### ASSIGNMENT
An exact reprint of all the records is the expected answer.

### SUPPLIED ENTRIES
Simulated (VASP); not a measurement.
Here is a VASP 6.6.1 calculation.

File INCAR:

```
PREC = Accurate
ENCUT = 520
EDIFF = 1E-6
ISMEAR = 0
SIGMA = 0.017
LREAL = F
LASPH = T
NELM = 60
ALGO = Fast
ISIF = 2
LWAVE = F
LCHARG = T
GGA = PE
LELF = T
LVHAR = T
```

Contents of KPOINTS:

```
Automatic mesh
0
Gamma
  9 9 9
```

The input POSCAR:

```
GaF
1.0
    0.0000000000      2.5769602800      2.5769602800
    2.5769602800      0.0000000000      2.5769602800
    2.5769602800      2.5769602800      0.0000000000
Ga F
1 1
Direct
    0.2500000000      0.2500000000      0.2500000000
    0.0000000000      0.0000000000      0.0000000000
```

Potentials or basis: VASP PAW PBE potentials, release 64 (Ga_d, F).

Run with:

### SOLUTION
Simulated (VASP); not a measurement.
Here is a VASP 6.6.1 calculation.

File INCAR:

```
PREC = Accurate
ENCUT = 520
EDIFF = 1E-6
ISMEAR = 0
SIGMA = 0.017
LREAL = F
LASPH = T
NELM = 60
ALGO = Fast
ISIF = 2
LWAVE = F
LCHARG = T
GGA = PE
LELF = T
LVHAR = T
```

Contents of KPOINTS:

```
Automatic mesh
0
Gamma
  9 9 9
```

The input POSCAR:

```
GaF
1.0
    0.0000000000      2.5769602800      2.5769602800
    2.5769602800      0.0000000000      2.5769602800
    2.5769602800      2.5769602800      0.0000000000
Ga F
1 1
Direct
    0.2500000000      0.2500000000      0.2500000000
    0.0000000000      0.0000000000      0.0000000000
```

Potentials or basis: VASP PAW PBE potentials, release 64 (Ga_d, F).

Run with:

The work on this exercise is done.